Two lines below mark the span: the one containing "Alike in both" and the one containing "22.29 | -0.107 |". Set down both, plus every line between, exactly as they stand, and nothing else.

━━ EXERCISE DATA

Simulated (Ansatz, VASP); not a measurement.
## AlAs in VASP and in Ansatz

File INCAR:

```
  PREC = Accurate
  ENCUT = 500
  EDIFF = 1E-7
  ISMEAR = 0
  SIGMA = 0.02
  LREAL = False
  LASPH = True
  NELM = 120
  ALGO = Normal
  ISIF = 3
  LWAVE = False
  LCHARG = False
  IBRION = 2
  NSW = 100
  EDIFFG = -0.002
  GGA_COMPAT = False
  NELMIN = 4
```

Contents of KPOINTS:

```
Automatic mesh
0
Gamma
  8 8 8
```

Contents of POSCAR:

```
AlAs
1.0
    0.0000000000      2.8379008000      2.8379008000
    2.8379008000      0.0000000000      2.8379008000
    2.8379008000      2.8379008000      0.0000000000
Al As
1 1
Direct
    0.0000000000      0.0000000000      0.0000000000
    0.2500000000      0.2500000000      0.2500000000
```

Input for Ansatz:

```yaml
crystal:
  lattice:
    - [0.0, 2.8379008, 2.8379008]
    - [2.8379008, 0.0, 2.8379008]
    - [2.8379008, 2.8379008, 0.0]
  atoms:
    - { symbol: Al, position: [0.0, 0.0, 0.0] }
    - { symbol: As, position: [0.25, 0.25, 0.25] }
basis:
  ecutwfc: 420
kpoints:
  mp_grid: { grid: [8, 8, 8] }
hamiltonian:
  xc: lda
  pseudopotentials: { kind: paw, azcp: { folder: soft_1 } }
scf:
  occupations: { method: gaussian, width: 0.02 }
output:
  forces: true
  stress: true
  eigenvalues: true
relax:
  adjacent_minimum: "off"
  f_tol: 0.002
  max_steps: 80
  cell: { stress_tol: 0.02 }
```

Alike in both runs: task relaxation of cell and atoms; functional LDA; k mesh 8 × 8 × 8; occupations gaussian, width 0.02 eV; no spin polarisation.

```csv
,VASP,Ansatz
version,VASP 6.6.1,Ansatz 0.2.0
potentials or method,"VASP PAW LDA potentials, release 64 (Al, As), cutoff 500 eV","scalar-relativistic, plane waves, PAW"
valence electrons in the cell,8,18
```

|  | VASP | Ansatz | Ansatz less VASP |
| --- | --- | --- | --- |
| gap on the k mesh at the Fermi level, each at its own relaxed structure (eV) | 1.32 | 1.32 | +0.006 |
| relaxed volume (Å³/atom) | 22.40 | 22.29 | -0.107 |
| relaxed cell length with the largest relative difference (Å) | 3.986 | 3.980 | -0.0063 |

━━━━

- YOUR SOLUTION
Alike in both runs: task relaxation of cell and atoms; functional LDA; k mesh 8 × 8 × 8; occupations gaussian, width 0.02 eV; no spin polarisation.

```csv
,VASP,Ansatz
version,VASP 6.6.1,Ansatz 0.2.0
potentials or method,"VASP PAW LDA potentials, release 64 (Al, As), cutoff 500 eV","scalar-relativistic, plane waves, PAW"
valence electrons in the cell,8,18
```

|  | VASP | Ansatz | Ansatz less VASP |
| --- | --- | --- | --- |
| gap on the k mesh at the Fermi level, each at its own relaxed structure (eV) | 1.32 | 1.32 | +0.006 |
| relaxed volume (Å³/atom) | 22.40 | 22.29 | -0.107 |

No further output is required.